* * * * * * * * *
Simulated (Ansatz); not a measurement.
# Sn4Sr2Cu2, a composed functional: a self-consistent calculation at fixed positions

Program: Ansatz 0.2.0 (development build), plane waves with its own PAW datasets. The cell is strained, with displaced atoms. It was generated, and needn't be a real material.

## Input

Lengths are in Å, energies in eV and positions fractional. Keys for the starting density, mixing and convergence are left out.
* * * * * * * * *

Work request: Every line from the top of the material above through the line holding "# Sn4Sr2Cu2, a" should be reproduced word for word, and nothing beyond it.

Solution:
Simulated (Ansatz); not a measurement.
# Sn4Sr2Cu2, a composed functional: a self-consistent calculation at fixed positions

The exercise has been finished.